__Assigned task__: For every entry, output the exact wording.

__Data listing__:

============================================================

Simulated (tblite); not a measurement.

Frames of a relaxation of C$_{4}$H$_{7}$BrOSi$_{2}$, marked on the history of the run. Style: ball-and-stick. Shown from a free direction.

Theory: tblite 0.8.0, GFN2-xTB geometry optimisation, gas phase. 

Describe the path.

============================================================

__Exercise solution__:
Simulated (tblite); not a measurement.

Frames of a relaxation of C$_{4}$H$_{7}$BrOSi$_{2}$, marked on the history of the run. Style: ball-and-stick. Shown from a free direction.

Theory: tblite 0.8.0, GFN2-xTB geometry optimisation, gas phase. 

Describe the path.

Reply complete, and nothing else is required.